**REQUIREMENT:** Line by line, repeat all the material exactly as it appears.

**EXTRACTED MATERIAL:**
======

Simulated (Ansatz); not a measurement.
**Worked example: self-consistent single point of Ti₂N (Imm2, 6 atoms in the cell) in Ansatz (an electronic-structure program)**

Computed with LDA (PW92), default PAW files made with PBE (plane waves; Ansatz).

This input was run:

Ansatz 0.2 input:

======

**YOUR RESPONSE:**
Simulated (Ansatz); not a measurement.
**Worked example: self-consistent single point of Ti₂N (Imm2, 6 atoms in the cell) in Ansatz (an electronic-structure program)**

Computed with LDA (PW92), default PAW files made with PBE (plane waves; Ansatz).

This input was run:

Ansatz 0.2 input:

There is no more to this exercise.